- **EXTRACTED RECORDS**
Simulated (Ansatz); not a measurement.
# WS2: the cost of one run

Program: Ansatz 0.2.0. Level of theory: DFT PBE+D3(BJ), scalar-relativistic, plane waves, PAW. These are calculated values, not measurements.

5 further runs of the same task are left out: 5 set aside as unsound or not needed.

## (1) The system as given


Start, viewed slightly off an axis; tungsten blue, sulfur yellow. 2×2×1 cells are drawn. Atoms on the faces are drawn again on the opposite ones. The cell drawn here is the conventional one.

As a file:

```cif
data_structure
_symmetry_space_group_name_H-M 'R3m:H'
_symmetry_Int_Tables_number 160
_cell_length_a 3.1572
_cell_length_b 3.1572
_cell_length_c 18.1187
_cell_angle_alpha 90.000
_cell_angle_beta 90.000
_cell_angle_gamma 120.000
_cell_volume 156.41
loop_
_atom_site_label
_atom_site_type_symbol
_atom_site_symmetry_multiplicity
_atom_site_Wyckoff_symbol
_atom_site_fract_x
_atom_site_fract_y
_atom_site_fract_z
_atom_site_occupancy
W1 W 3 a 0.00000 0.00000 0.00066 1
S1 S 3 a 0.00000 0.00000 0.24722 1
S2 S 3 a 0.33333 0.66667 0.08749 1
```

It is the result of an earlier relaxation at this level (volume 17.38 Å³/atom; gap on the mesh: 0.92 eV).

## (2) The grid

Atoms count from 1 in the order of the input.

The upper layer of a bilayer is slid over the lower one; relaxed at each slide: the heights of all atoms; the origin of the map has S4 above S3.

- **WORK ITEM**
Would you retype all of the data exactly as shown?

- **YOUR RESPONSE**
Simulated (Ansatz); not a measurement.
# WS2: the cost of one run

Program: Ansatz 0.2.0. Level of theory: DFT PBE+D3(BJ), scalar-relativistic, plane waves, PAW. These are calculated values, not measurements.

5 further runs of the same task are left out: 5 set aside as unsound or not needed.

## (1) The system as given


Start, viewed slightly off an axis; tungsten blue, sulfur yellow. 2×2×1 cells are drawn. Atoms on the faces are drawn again on the opposite ones. The cell drawn here is the conventional one.

As a file:

```cif
data_structure
_symmetry_space_group_name_H-M 'R3m:H'
_symmetry_Int_Tables_number 160
_cell_length_a 3.1572
_cell_length_b 3.1572
_cell_length_c 18.1187
_cell_angle_alpha 90.000
_cell_angle_beta 90.000
_cell_angle_gamma 120.000
_cell_volume 156.41
loop_
_atom_site_label
_atom_site_type_symbol
_atom_site_symmetry_multiplicity
_atom_site_Wyckoff_symbol
_atom_site_fract_x
_atom_site_fract_y
_atom_site_fract_z
_atom_site_occupancy
W1 W 3 a 0.00000 0.00000 0.00066 1
S1 S 3 a 0.00000 0.00000 0.24722 1
S2 S 3 a 0.33333 0.66667 0.08749 1
```

It is the result of an earlier relaxation at this level (volume 17.38 Å³/atom; gap on the mesh: 0.92 eV).

## (2) The grid

Atoms count from 1 in the order of the input.

The upper layer of a bilayer is slid over the lower one; relaxed at each slide: the heights of all atoms; the origin of the map has S4 above S3.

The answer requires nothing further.